• [Record set]
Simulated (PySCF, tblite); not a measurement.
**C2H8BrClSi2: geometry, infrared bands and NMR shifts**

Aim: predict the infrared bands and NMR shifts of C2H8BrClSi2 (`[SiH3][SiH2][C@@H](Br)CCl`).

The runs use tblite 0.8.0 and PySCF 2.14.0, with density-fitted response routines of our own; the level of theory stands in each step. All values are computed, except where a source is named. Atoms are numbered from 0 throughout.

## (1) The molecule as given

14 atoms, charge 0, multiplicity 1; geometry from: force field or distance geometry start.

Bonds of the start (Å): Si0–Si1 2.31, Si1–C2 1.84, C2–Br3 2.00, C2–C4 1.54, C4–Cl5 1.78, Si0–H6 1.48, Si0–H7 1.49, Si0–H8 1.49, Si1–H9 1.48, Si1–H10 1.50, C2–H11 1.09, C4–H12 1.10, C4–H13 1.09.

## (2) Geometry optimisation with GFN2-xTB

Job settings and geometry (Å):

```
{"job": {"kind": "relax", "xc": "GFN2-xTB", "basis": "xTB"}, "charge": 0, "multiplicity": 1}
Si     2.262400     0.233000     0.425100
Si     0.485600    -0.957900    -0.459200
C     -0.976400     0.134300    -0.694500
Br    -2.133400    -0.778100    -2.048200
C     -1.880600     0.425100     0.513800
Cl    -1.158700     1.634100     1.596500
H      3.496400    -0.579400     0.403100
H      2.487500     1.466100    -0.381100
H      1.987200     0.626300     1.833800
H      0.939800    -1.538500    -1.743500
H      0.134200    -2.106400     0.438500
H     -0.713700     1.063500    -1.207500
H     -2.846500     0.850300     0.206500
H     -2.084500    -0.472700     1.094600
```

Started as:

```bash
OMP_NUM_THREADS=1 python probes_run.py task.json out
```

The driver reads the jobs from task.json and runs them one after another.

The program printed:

• [Work task]
Copy out the lines above exactly, beginning at the one that contains "14 atoms, charge" and ending at the one that contains "## (2) Geometry optimisation with GFN2-xTB".

• [Problem solution]
14 atoms, charge 0, multiplicity 1; geometry from: force field or distance geometry start.

Bonds of the start (Å): Si0–Si1 2.31, Si1–C2 1.84, C2–Br3 2.00, C2–C4 1.54, C4–Cl5 1.78, Si0–H6 1.48, Si0–H7 1.49, Si0–H8 1.49, Si1–H9 1.48, Si1–H10 1.50, C2–H11 1.09, C4–H12 1.10, C4–H13 1.09.

## (2) Geometry optimisation with GFN2-xTB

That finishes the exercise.